Work item »
Of the material below, the lines to be retyped are those from the line containing "Ambient: hydrogen." through the line containing "Method. a = k_f0", inclusive; reproduce them exactly.

Study material »
# # # # # # #
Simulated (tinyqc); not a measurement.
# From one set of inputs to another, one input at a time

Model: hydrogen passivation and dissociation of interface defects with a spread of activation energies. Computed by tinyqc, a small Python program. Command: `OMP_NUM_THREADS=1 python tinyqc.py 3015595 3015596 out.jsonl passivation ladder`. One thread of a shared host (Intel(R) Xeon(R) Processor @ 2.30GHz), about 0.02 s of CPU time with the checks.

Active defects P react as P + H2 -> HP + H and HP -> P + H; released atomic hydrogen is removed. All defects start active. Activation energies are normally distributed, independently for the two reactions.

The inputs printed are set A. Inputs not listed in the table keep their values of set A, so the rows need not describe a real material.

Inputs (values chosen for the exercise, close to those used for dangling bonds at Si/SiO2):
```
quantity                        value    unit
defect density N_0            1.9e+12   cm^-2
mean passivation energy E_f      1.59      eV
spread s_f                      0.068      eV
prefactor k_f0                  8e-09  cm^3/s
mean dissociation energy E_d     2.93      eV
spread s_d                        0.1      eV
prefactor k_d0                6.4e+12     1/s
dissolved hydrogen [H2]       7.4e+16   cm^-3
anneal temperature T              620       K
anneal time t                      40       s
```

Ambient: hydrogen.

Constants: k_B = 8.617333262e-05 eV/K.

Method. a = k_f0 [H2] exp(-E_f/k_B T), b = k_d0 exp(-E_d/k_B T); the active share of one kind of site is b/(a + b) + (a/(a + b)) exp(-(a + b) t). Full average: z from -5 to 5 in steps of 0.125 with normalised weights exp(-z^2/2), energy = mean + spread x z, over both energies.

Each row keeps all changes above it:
# # # # # # #

Written answer »
Ambient: hydrogen.

Constants: k_B = 8.617333262e-05 eV/K.

Method. a = k_f0 [H2] exp(-E_f/k_B T), b = k_d0 exp(-E_d/k_B T); the active share of one kind of site is b/(a + b) + (a/(a + b)) exp(-(a + b) t). Full average: z from -5 to 5 in steps of 0.125 with normalised weights exp(-z^2/2), energy = mean + spread x z, over both energies.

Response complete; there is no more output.